• EXTRACTED ENTRIES:
··········

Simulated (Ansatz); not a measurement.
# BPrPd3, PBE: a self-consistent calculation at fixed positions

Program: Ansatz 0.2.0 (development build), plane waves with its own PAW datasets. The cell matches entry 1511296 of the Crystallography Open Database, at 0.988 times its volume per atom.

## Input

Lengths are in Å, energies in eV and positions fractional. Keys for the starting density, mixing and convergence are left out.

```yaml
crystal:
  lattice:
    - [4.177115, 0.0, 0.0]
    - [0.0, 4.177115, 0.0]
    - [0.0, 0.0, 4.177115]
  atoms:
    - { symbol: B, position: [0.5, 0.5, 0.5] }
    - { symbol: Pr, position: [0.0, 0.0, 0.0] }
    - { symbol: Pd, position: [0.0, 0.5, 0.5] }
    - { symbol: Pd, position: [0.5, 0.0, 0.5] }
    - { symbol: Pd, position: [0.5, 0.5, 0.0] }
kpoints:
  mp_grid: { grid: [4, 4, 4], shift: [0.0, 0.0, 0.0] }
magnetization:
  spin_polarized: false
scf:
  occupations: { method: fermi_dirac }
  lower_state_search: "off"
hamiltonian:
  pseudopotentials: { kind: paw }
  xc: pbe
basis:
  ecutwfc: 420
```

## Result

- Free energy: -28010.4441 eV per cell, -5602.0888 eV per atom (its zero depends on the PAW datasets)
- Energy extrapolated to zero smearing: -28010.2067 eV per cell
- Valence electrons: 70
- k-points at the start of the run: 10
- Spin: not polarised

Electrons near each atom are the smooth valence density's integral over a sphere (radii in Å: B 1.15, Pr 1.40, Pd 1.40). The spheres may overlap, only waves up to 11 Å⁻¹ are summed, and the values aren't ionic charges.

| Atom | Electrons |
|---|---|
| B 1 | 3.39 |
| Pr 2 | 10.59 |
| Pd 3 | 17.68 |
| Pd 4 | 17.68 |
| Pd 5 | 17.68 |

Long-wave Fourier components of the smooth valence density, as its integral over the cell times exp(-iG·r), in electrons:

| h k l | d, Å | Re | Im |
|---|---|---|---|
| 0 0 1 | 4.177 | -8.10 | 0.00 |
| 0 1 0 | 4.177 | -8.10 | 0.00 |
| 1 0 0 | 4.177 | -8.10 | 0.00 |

··········

• ASSIGNMENT: Set the entries down again exactly, beginning with their first line and ending with the line that contains "# BPrPd3, PBE: a"; omit all other lines.

• WRITTEN REPLY:
Simulated (Ansatz); not a measurement.
# BPrPd3, PBE: a self-consistent calculation at fixed positions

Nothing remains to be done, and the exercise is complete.